The full listing below is to be written out exactly.

+===+

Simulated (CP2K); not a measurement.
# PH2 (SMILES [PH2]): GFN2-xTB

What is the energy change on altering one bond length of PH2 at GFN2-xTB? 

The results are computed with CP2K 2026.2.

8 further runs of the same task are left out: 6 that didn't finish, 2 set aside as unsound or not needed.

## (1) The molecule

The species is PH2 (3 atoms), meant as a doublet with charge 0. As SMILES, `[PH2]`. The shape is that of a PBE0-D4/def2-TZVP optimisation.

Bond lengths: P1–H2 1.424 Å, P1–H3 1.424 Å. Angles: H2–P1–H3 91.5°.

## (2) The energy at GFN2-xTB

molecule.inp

+===+

(EXERCISE ANSWER):
Simulated (CP2K); not a measurement.
# PH2 (SMILES [PH2]): GFN2-xTB

What is the energy change on altering one bond length of PH2 at GFN2-xTB? 

The results are computed with CP2K 2026.2.

8 further runs of the same task are left out: 6 that didn't finish, 2 set aside as unsound or not needed.

## (1) The molecule

The species is PH2 (3 atoms), meant as a doublet with charge 0. As SMILES, `[PH2]`. The shape is that of a PBE0-D4/def2-TZVP optimisation.

Bond lengths: P1–H2 1.424 Å, P1–H3 1.424 Å. Angles: H2–P1–H3 91.5°.

## (2) The energy at GFN2-xTB

molecule.inp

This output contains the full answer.